··· Given entries ···
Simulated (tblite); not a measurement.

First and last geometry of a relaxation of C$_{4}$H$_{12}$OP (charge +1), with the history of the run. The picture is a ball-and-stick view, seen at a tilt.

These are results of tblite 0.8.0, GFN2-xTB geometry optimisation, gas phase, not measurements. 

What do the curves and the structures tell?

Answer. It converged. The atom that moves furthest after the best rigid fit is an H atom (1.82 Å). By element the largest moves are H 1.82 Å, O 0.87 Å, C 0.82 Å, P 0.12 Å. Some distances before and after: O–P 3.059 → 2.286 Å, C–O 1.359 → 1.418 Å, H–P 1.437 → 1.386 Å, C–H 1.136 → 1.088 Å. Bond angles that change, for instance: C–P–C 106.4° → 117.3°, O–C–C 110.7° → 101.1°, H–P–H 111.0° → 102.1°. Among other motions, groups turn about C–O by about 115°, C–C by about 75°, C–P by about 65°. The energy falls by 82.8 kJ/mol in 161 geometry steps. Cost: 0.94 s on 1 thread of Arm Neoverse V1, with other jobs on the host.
···

> _Work item_
Start to finish, transcribe the listing above exactly.

> _Solution_
Simulated (tblite); not a measurement.

First and last geometry of a relaxation of C$_{4}$H$_{12}$OP (charge +1), with the history of the run. The picture is a ball-and-stick view, seen at a tilt.

These are results of tblite 0.8.0, GFN2-xTB geometry optimisation, gas phase, not measurements. 

What do the curves and the structures tell?

Answer. It converged. The atom that moves furthest after the best rigid fit is an H atom (1.82 Å). By element the largest moves are H 1.82 Å, O 0.87 Å, C 0.82 Å, P 0.12 Å. Some distances before and after: O–P 3.059 → 2.286 Å, C–O 1.359 → 1.418 Å, H–P 1.437 → 1.386 Å, C–H 1.136 → 1.088 Å. Bond angles that change, for instance: C–P–C 106.4° → 117.3°, O–C–C 110.7° → 101.1°, H–P–H 111.0° → 102.1°. Among other motions, groups turn about C–O by about 115°, C–C by about 75°, C–P by about 65°. The energy falls by 82.8 kJ/mol in 161 geometry steps. Cost: 0.94 s on 1 thread of Arm Neoverse V1, with other jobs on the host.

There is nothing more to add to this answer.